Supplied data.
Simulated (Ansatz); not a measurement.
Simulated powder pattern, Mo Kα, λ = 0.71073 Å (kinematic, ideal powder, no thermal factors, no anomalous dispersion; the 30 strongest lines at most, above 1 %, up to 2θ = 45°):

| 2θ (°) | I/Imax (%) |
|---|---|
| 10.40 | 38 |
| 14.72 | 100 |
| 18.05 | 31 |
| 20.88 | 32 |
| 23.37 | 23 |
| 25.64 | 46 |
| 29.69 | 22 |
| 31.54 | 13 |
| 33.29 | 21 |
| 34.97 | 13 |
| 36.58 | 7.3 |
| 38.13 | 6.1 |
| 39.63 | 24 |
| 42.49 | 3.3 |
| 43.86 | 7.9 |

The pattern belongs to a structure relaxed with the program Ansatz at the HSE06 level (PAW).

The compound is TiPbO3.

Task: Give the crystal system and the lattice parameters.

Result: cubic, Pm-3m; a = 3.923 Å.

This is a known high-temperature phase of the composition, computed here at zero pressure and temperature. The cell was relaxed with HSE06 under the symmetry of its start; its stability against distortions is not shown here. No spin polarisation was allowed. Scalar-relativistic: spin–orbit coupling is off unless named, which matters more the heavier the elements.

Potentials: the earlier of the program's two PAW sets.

Assigned task.
Word for word, write out every entry shown above.

Written answer.
Simulated (Ansatz); not a measurement.
Simulated powder pattern, Mo Kα, λ = 0.71073 Å (kinematic, ideal powder, no thermal factors, no anomalous dispersion; the 30 strongest lines at most, above 1 %, up to 2θ = 45°):

| 2θ (°) | I/Imax (%) |
|---|---|
| 10.40 | 38 |
| 14.72 | 100 |
| 18.05 | 31 |
| 20.88 | 32 |
| 23.37 | 23 |
| 25.64 | 46 |
| 29.69 | 22 |
| 31.54 | 13 |
| 33.29 | 21 |
| 34.97 | 13 |
| 36.58 | 7.3 |
| 38.13 | 6.1 |
| 39.63 | 24 |
| 42.49 | 3.3 |
| 43.86 | 7.9 |

The pattern belongs to a structure relaxed with the program Ansatz at the HSE06 level (PAW).

The compound is TiPbO3.

Task: Give the crystal system and the lattice parameters.

Result: cubic, Pm-3m; a = 3.923 Å.

This is a known high-temperature phase of the composition, computed here at zero pressure and temperature. The cell was relaxed with HSE06 under the symmetry of its start; its stability against distortions is not shown here. No spin polarisation was allowed. Scalar-relativistic: spin–orbit coupling is off unless named, which matters more the heavier the elements.

Potentials: the earlier of the program's two PAW sets.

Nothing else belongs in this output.